_Work item_: Take the material below from its first line through the line containing "(2) zero (bands 4 and 5 overlap by 0.63 eV)." and, please, write those lines again exactly.

_Dataset_:
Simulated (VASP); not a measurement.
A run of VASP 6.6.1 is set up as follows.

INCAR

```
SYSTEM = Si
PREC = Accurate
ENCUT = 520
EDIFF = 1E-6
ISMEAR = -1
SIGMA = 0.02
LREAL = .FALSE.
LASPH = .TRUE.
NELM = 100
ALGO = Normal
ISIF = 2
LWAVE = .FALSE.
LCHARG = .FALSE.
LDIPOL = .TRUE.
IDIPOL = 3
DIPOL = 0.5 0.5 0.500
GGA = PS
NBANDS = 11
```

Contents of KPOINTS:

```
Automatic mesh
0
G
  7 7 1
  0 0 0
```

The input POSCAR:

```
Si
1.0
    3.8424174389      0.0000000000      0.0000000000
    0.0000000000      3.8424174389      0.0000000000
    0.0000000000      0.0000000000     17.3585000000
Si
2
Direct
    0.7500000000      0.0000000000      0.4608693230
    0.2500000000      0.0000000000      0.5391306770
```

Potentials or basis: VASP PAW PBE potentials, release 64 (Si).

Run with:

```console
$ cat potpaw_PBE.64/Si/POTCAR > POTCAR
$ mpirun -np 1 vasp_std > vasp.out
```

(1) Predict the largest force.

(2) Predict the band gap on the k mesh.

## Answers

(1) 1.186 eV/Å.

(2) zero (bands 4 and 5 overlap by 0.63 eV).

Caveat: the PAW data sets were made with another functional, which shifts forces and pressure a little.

_Exercise result_:
Simulated (VASP); not a measurement.
A run of VASP 6.6.1 is set up as follows.

INCAR

```
SYSTEM = Si
PREC = Accurate
ENCUT = 520
EDIFF = 1E-6
ISMEAR = -1
SIGMA = 0.02
LREAL = .FALSE.
LASPH = .TRUE.
NELM = 100
ALGO = Normal
ISIF = 2
LWAVE = .FALSE.
LCHARG = .FALSE.
LDIPOL = .TRUE.
IDIPOL = 3
DIPOL = 0.5 0.5 0.500
GGA = PS
NBANDS = 11
```

Contents of KPOINTS:

```
Automatic mesh
0
G
  7 7 1
  0 0 0
```

The input POSCAR:

```
Si
1.0
    3.8424174389      0.0000000000      0.0000000000
    0.0000000000      3.8424174389      0.0000000000
    0.0000000000      0.0000000000     17.3585000000
Si
2
Direct
    0.7500000000      0.0000000000      0.4608693230
    0.2500000000      0.0000000000      0.5391306770
```

Potentials or basis: VASP PAW PBE potentials, release 64 (Si).

Run with:

```console
$ cat potpaw_PBE.64/Si/POTCAR > POTCAR
$ mpirun -np 1 vasp_std > vasp.out
```

(1) Predict the largest force.

(2) Predict the band gap on the k mesh.

## Answers

(1) 1.186 eV/Å.

(2) zero (bands 4 and 5 overlap by 0.63 eV).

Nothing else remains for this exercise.